(Assigned task): Could every entry be set down once more, exactly as given?

*** The data ***

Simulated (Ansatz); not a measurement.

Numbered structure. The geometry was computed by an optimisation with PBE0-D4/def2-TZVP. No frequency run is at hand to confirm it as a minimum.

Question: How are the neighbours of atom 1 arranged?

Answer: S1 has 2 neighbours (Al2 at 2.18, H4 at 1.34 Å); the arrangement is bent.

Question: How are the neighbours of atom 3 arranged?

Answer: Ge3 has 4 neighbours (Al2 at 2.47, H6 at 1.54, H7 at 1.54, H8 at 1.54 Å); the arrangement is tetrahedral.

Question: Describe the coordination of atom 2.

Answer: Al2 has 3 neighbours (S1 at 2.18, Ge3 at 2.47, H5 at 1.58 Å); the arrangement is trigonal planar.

***

(Answer area):
Simulated (Ansatz); not a measurement.

Numbered structure. The geometry was computed by an optimisation with PBE0-D4/def2-TZVP. No frequency run is at hand to confirm it as a minimum.

Question: How are the neighbours of atom 1 arranged?

Answer: S1 has 2 neighbours (Al2 at 2.18, H4 at 1.34 Å); the arrangement is bent.

Question: How are the neighbours of atom 3 arranged?

Answer: Ge3 has 4 neighbours (Al2 at 2.47, H6 at 1.54, H7 at 1.54, H8 at 1.54 Å); the arrangement is tetrahedral.

Question: Describe the coordination of atom 2.

Answer: Al2 has 3 neighbours (S1 at 2.18, Ge3 at 2.47, H5 at 1.58 Å); the arrangement is trigonal planar.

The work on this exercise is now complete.